## Assignment
Will you return, word for word, only the lines from the top of the data below down to and including the one with "## 1. The structure"?

□ □ □

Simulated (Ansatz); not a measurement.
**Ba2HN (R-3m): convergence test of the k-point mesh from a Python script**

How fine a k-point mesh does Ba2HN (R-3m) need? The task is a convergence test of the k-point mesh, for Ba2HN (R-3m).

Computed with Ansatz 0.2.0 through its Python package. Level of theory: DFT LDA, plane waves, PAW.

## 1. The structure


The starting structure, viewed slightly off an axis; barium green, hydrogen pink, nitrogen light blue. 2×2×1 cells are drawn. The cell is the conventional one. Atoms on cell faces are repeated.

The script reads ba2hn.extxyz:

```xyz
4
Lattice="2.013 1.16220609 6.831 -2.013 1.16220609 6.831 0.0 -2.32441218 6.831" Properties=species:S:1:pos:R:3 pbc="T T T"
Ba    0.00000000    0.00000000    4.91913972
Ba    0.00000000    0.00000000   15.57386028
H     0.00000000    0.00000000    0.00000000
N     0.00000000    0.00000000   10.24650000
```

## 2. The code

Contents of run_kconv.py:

□ □ □

## Worked solution
Simulated (Ansatz); not a measurement.
**Ba2HN (R-3m): convergence test of the k-point mesh from a Python script**

How fine a k-point mesh does Ba2HN (R-3m) need? The task is a convergence test of the k-point mesh, for Ba2HN (R-3m).

Computed with Ansatz 0.2.0 through its Python package. Level of theory: DFT LDA, plane waves, PAW.

## 1. The structure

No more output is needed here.